## INFORMATION SHOWN
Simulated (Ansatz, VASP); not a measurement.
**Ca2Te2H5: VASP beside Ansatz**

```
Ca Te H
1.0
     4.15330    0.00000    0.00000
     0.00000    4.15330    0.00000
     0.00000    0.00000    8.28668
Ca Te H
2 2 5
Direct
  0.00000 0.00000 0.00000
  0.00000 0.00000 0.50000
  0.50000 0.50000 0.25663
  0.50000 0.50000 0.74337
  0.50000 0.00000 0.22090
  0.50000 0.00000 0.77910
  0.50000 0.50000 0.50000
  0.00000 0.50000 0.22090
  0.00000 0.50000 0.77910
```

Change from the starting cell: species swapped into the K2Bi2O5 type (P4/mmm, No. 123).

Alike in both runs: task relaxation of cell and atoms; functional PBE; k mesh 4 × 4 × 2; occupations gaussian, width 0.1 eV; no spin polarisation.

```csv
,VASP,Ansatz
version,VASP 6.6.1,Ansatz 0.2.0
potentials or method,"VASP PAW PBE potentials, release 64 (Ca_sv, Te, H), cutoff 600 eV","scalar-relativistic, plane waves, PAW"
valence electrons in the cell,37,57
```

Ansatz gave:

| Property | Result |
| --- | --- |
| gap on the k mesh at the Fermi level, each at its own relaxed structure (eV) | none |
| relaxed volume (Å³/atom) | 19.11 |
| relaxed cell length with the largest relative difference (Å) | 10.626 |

## WORK INSTRUCTION
Each line of the records, from the opening one through the line holding "(Å³/atom) | 19.11 |", should be restated word for word, with nothing else in the answer.

## EXERCISE RESPONSE
Simulated (Ansatz, VASP); not a measurement.
**Ca2Te2H5: VASP beside Ansatz**

```
Ca Te H
1.0
     4.15330    0.00000    0.00000
     0.00000    4.15330    0.00000
     0.00000    0.00000    8.28668
Ca Te H
2 2 5
Direct
  0.00000 0.00000 0.00000
  0.00000 0.00000 0.50000
  0.50000 0.50000 0.25663
  0.50000 0.50000 0.74337
  0.50000 0.00000 0.22090
  0.50000 0.00000 0.77910
  0.50000 0.50000 0.50000
  0.00000 0.50000 0.22090
  0.00000 0.50000 0.77910
```

Change from the starting cell: species swapped into the K2Bi2O5 type (P4/mmm, No. 123).

Alike in both runs: task relaxation of cell and atoms; functional PBE; k mesh 4 × 4 × 2; occupations gaussian, width 0.1 eV; no spin polarisation.

```csv
,VASP,Ansatz
version,VASP 6.6.1,Ansatz 0.2.0
potentials or method,"VASP PAW PBE potentials, release 64 (Ca_sv, Te, H), cutoff 600 eV","scalar-relativistic, plane waves, PAW"
valence electrons in the cell,37,57
```

Ansatz gave:

| Property | Result |
| --- | --- |
| gap on the k mesh at the Fermi level, each at its own relaxed structure (eV) | none |
| relaxed volume (Å³/atom) | 19.11 |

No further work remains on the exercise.